---+---
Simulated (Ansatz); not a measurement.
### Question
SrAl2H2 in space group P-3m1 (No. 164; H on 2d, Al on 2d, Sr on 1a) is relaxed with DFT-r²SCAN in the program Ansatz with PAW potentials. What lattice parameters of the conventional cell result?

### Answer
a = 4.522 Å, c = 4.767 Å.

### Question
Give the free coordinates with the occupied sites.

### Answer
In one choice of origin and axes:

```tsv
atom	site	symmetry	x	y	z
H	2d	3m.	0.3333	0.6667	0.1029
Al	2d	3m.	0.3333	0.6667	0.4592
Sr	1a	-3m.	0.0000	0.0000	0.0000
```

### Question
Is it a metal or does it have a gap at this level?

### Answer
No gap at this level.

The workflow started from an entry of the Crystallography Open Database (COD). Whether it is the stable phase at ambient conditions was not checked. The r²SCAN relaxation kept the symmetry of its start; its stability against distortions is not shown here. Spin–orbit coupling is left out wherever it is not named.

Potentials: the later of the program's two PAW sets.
---+---

_TASK ITEM:_
Repeat the listing above exactly. Add nothing.

_WRITTEN RESPONSE:_
Simulated (Ansatz); not a measurement.
### Question
SrAl2H2 in space group P-3m1 (No. 164; H on 2d, Al on 2d, Sr on 1a) is relaxed with DFT-r²SCAN in the program Ansatz with PAW potentials. What lattice parameters of the conventional cell result?

### Answer
a = 4.522 Å, c = 4.767 Å.

### Question
Give the free coordinates with the occupied sites.

### Answer
In one choice of origin and axes:

```tsv
atom	site	symmetry	x	y	z
H	2d	3m.	0.3333	0.6667	0.1029
Al	2d	3m.	0.3333	0.6667	0.4592
Sr	1a	-3m.	0.0000	0.0000	0.0000
```

### Question
Is it a metal or does it have a gap at this level?

### Answer
No gap at this level.

The workflow started from an entry of the Crystallography Open Database (COD). Whether it is the stable phase at ambient conditions was not checked. The r²SCAN relaxation kept the symmetry of its start; its stability against distortions is not shown here. Spin–orbit coupling is left out wherever it is not named.

Potentials: the later of the program's two PAW sets.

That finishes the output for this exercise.